* [WORK REQUEST]: Down to the last line, restate the material below exactly.

* [DATA EXTRACT]:
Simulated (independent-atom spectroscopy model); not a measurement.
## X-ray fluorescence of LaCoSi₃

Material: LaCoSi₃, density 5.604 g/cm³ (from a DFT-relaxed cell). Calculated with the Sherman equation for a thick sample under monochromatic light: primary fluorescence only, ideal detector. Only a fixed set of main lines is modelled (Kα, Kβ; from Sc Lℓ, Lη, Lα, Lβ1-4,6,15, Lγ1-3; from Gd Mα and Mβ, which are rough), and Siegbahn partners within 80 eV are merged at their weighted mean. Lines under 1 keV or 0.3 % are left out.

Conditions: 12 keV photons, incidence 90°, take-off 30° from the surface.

* [ANSWER BOX]:
Simulated (independent-atom spectroscopy model); not a measurement.
## X-ray fluorescence of LaCoSi₃

Material: LaCoSi₃, density 5.604 g/cm³ (from a DFT-relaxed cell). Calculated with the Sherman equation for a thick sample under monochromatic light: primary fluorescence only, ideal detector. Only a fixed set of main lines is modelled (Kα, Kβ; from Sc Lℓ, Lη, Lα, Lβ1-4,6,15, Lγ1-3; from Gd Mα and Mβ, which are rough), and Siegbahn partners within 80 eV are merged at their weighted mean. Lines under 1 keV or 0.3 % are left out.

Conditions: 12 keV photons, incidence 90°, take-off 30° from the surface.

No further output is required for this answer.